-- Dataset extract --
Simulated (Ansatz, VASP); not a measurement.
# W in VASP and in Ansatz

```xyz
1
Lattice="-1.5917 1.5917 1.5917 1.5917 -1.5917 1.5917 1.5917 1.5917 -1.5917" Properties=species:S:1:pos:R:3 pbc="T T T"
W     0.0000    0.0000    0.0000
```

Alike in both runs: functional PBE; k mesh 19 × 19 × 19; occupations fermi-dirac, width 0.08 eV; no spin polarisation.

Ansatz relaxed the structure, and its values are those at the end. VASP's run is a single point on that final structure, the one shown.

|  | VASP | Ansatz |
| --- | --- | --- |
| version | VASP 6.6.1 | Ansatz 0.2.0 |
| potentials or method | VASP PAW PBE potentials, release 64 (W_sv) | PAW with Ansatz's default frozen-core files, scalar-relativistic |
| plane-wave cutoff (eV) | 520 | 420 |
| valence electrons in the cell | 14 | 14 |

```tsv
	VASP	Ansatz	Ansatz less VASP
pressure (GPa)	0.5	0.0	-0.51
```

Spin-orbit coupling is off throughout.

-- Assigned task --
The exact lines of the material above starting at the one that contains "Alike in both" and ending at the one that contains "Ansatz 0.2.0 |" are what to retype; leave out everything else.

-- Written response --
Alike in both runs: functional PBE; k mesh 19 × 19 × 19; occupations fermi-dirac, width 0.08 eV; no spin polarisation.

Ansatz relaxed the structure, and its values are those at the end. VASP's run is a single point on that final structure, the one shown.

|  | VASP | Ansatz |
| --- | --- | --- |
| version | VASP 6.6.1 | Ansatz 0.2.0 |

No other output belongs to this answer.